↓

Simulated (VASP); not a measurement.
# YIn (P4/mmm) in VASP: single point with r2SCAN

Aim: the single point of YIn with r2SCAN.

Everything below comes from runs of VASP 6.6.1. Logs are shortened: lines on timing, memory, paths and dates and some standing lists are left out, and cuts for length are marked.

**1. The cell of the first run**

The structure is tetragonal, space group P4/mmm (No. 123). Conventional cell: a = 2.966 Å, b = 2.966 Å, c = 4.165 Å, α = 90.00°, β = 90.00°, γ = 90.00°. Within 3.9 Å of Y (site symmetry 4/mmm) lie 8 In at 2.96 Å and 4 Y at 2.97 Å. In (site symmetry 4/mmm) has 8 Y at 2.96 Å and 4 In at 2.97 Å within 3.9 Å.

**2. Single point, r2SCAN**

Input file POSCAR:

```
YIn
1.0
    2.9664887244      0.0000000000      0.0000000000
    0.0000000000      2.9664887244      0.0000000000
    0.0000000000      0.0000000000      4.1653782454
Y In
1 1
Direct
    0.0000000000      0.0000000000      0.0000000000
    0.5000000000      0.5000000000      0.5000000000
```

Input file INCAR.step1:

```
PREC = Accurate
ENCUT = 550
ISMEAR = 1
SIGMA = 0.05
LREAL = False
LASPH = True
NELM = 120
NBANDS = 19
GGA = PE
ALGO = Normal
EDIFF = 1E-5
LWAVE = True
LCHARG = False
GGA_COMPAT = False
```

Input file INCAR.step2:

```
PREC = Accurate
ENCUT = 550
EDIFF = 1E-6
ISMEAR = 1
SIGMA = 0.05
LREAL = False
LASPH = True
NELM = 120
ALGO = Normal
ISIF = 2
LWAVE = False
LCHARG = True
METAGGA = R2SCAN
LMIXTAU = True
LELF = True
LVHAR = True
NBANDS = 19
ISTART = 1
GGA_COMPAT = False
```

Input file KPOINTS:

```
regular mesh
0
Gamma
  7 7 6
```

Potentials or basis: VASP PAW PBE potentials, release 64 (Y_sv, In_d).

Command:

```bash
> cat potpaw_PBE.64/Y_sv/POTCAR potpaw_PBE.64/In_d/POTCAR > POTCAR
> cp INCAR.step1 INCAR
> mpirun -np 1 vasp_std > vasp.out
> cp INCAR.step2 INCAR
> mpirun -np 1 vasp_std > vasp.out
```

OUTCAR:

↑

__BRIEF__. Starting at the first line of the entries above, please extract each line up to and including the line with "Aim: the single point of YIn with r2SCAN.", unchanged, and add nothing.

__ANSWER BOX__.
Simulated (VASP); not a measurement.
# YIn (P4/mmm) in VASP: single point with r2SCAN

Aim: the single point of YIn with r2SCAN.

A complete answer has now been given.